## ASSIGNED TASK
Send back all of the records, each one exactly as written.

##### DATASET RECORDS #####

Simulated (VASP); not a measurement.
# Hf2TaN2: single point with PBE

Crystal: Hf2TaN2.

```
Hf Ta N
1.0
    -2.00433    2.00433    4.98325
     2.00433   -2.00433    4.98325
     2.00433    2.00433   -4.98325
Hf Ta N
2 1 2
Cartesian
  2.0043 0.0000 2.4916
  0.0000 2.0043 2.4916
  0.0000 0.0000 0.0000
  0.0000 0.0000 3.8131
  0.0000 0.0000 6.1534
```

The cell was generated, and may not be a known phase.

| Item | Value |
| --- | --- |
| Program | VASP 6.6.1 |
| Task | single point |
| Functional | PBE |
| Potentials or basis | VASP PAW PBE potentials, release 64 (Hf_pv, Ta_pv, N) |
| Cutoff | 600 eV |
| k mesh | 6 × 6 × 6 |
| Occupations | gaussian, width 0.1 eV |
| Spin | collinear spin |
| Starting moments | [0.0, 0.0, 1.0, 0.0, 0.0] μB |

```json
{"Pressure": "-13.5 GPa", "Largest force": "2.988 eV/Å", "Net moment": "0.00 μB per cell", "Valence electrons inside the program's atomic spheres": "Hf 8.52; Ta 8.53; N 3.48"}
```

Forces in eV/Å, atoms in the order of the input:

#####

## WRITTEN RESPONSE
Simulated (VASP); not a measurement.
# Hf2TaN2: single point with PBE

Crystal: Hf2TaN2.

```
Hf Ta N
1.0
    -2.00433    2.00433    4.98325
     2.00433   -2.00433    4.98325
     2.00433    2.00433   -4.98325
Hf Ta N
2 1 2
Cartesian
  2.0043 0.0000 2.4916
  0.0000 2.0043 2.4916
  0.0000 0.0000 0.0000
  0.0000 0.0000 3.8131
  0.0000 0.0000 6.1534
```

The cell was generated, and may not be a known phase.

| Item | Value |
| --- | --- |
| Program | VASP 6.6.1 |
| Task | single point |
| Functional | PBE |
| Potentials or basis | VASP PAW PBE potentials, release 64 (Hf_pv, Ta_pv, N) |
| Cutoff | 600 eV |
| k mesh | 6 × 6 × 6 |
| Occupations | gaussian, width 0.1 eV |
| Spin | collinear spin |
| Starting moments | [0.0, 0.0, 1.0, 0.0, 0.0] μB |

```json
{"Pressure": "-13.5 GPa", "Largest force": "2.988 eV/Å", "Net moment": "0.00 μB per cell", "Valence electrons inside the program's atomic spheres": "Hf 8.52; Ta 8.53; N 3.48"}
```

Forces in eV/Å, atoms in the order of the input:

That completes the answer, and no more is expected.